| WORK TASK |
Restate word for word the lines of the entries below, starting with the line that holds "0.22 | 54.84 |" and ending with the line that holds "-0.05 | 55.04 |", and no others.

| GIVEN RECORDS |
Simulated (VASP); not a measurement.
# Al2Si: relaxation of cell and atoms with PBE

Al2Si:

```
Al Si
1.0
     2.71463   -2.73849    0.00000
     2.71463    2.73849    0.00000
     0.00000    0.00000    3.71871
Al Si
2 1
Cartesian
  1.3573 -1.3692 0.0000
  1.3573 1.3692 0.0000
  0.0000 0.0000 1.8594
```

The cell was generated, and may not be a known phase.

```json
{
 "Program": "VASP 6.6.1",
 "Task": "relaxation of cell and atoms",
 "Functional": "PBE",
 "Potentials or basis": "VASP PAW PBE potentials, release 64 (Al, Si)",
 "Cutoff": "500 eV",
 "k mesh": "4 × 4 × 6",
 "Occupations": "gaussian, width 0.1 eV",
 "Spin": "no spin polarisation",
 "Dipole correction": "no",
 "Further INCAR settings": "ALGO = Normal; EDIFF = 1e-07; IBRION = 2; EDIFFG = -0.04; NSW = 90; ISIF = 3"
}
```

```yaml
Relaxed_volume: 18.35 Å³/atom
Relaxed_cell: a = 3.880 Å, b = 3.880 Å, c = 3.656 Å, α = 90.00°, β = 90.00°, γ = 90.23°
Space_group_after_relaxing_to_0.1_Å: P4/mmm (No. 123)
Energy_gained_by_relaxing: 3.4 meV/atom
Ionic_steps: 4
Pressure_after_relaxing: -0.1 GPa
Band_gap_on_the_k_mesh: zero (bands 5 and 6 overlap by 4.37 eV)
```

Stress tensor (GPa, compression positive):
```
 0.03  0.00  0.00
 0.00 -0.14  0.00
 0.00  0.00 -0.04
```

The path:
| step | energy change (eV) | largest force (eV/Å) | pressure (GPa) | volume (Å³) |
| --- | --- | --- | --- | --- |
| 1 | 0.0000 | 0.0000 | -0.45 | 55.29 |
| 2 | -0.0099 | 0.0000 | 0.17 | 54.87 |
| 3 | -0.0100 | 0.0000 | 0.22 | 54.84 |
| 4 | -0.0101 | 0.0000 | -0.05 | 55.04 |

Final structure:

| EXERCISE OUTPUT |
| 3 | -0.0100 | 0.0000 | 0.22 | 54.84 |
| 4 | -0.0101 | 0.0000 | -0.05 | 55.04 |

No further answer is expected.